◆ **Assignment**: Each line below must be written out exactly as shown.

(Source data)

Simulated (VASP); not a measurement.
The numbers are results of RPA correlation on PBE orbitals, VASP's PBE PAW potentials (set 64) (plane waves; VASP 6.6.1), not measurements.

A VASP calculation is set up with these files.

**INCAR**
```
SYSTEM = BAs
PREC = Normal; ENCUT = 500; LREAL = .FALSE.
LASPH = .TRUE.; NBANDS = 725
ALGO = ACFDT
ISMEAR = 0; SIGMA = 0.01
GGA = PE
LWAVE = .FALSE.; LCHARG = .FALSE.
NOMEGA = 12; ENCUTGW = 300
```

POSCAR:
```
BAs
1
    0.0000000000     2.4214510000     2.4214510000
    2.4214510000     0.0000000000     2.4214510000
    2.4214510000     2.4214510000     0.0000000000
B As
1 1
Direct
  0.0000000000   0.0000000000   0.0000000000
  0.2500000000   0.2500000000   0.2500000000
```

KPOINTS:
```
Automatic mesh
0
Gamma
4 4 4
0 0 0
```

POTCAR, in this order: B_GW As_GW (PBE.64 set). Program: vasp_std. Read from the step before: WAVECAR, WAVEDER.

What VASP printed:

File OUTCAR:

(End Source data)

◆ **Your response**:
Simulated (VASP); not a measurement.
The numbers are results of RPA correlation on PBE orbitals, VASP's PBE PAW potentials (set 64) (plane waves; VASP 6.6.1), not measurements.

A VASP calculation is set up with these files.

**INCAR**
```
SYSTEM = BAs
PREC = Normal; ENCUT = 500; LREAL = .FALSE.
LASPH = .TRUE.; NBANDS = 725
ALGO = ACFDT
ISMEAR = 0; SIGMA = 0.01
GGA = PE
LWAVE = .FALSE.; LCHARG = .FALSE.
NOMEGA = 12; ENCUTGW = 300
```

POSCAR:
```
BAs
1
    0.0000000000     2.4214510000     2.4214510000
    2.4214510000     0.0000000000     2.4214510000
    2.4214510000     2.4214510000     0.0000000000
B As
1 1
Direct
  0.0000000000   0.0000000000   0.0000000000
  0.2500000000   0.2500000000   0.2500000000
```

KPOINTS:
```
Automatic mesh
0
Gamma
4 4 4
0 0 0
```

POTCAR, in this order: B_GW As_GW (PBE.64 set). Program: vasp_std. Read from the step before: WAVECAR, WAVEDER.

What VASP printed:

File OUTCAR:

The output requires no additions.